════

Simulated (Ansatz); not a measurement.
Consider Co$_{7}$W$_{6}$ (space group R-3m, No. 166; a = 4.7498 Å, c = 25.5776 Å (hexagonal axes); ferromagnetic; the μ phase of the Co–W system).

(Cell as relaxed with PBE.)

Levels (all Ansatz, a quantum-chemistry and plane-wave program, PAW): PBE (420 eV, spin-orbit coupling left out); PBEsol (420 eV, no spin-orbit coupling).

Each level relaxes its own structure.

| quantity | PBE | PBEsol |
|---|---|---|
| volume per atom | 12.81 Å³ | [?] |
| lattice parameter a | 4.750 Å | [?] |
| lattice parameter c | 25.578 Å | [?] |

════

> _Work task_
Each line of the data should be reproduced exactly as it appears.

> _Worked solution_
Simulated (Ansatz); not a measurement.
Consider Co$_{7}$W$_{6}$ (space group R-3m, No. 166; a = 4.7498 Å, c = 25.5776 Å (hexagonal axes); ferromagnetic; the μ phase of the Co–W system).

(Cell as relaxed with PBE.)

Levels (all Ansatz, a quantum-chemistry and plane-wave program, PAW): PBE (420 eV, spin-orbit coupling left out); PBEsol (420 eV, no spin-orbit coupling).

Each level relaxes its own structure.

| quantity | PBE | PBEsol |
|---|---|---|
| volume per atom | 12.81 Å³ | [?] |
| lattice parameter a | 4.750 Å | [?] |
| lattice parameter c | 25.578 Å | [?] |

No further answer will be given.